Assigned task> Up to and including the line with "- k-points at the start of the run: 42", reproduce the listing below exactly, beginning at its first line.

+---+
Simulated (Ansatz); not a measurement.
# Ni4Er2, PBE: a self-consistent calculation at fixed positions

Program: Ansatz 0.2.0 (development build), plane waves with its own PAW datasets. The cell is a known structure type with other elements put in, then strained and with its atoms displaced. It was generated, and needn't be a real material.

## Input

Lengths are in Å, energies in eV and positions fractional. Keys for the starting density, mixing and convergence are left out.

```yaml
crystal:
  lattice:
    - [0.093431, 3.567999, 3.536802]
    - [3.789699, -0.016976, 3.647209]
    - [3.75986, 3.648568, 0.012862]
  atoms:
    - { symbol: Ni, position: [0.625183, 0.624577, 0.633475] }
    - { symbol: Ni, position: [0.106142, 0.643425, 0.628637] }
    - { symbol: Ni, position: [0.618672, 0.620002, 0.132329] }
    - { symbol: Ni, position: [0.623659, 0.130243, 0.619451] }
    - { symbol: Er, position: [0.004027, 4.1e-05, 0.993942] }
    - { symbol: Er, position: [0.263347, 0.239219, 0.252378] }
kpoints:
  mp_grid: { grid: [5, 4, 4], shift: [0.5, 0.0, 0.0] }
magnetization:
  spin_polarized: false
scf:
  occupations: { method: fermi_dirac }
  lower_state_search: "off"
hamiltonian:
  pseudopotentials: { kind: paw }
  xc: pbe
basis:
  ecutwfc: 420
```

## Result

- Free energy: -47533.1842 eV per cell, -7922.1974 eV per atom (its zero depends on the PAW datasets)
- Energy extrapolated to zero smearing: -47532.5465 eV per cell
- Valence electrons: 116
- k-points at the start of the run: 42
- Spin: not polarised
+---+

Answer box>
Simulated (Ansatz); not a measurement.
# Ni4Er2, PBE: a self-consistent calculation at fixed positions

Program: Ansatz 0.2.0 (development build), plane waves with its own PAW datasets. The cell is a known structure type with other elements put in, then strained and with its atoms displaced. It was generated, and needn't be a real material.

## Input

Lengths are in Å, energies in eV and positions fractional. Keys for the starting density, mixing and convergence are left out.

```yaml
crystal:
  lattice:
    - [0.093431, 3.567999, 3.536802]
    - [3.789699, -0.016976, 3.647209]
    - [3.75986, 3.648568, 0.012862]
  atoms:
    - { symbol: Ni, position: [0.625183, 0.624577, 0.633475] }
    - { symbol: Ni, position: [0.106142, 0.643425, 0.628637] }
    - { symbol: Ni, position: [0.618672, 0.620002, 0.132329] }
    - { symbol: Ni, position: [0.623659, 0.130243, 0.619451] }
    - { symbol: Er, position: [0.004027, 4.1e-05, 0.993942] }
    - { symbol: Er, position: [0.263347, 0.239219, 0.252378] }
kpoints:
  mp_grid: { grid: [5, 4, 4], shift: [0.5, 0.0, 0.0] }
magnetization:
  spin_polarized: false
scf:
  occupations: { method: fermi_dirac }
  lower_state_search: "off"
hamiltonian:
  pseudopotentials: { kind: paw }
  xc: pbe
basis:
  ecutwfc: 420
```

## Result

- Free energy: -47533.1842 eV per cell, -7922.1974 eV per atom (its zero depends on the PAW datasets)
- Energy extrapolated to zero smearing: -47532.5465 eV per cell
- Valence electrons: 116
- k-points at the start of the run: 42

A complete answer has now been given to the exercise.